- _Entries supplied_:
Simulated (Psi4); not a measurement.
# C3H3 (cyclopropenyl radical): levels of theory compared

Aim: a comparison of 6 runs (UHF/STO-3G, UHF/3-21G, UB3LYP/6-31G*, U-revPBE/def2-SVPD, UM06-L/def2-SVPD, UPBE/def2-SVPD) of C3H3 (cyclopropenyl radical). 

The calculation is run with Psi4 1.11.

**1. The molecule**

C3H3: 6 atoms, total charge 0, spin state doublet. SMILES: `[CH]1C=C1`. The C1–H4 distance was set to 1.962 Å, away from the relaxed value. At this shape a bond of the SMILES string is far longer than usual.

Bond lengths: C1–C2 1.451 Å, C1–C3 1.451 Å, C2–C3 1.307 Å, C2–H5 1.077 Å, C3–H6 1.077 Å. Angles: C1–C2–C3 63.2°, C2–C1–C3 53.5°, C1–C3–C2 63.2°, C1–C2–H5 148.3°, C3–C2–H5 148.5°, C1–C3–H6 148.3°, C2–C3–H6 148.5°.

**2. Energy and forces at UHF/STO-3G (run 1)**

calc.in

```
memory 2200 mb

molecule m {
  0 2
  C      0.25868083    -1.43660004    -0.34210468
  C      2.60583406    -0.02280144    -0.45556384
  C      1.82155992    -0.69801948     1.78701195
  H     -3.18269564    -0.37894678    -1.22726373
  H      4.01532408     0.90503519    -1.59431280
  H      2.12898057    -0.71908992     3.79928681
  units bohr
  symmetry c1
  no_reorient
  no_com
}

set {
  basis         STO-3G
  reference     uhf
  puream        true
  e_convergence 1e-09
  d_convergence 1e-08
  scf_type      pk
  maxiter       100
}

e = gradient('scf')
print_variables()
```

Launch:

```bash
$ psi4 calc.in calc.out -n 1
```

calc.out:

- _Task item_:
Exactly the lines from the start of the entries through the one bearing "Aim: a comparison" are to be output, with both ends included.

- _Your response_:
Simulated (Psi4); not a measurement.
# C3H3 (cyclopropenyl radical): levels of theory compared

Aim: a comparison of 6 runs (UHF/STO-3G, UHF/3-21G, UB3LYP/6-31G*, U-revPBE/def2-SVPD, UM06-L/def2-SVPD, UPBE/def2-SVPD) of C3H3 (cyclopropenyl radical). 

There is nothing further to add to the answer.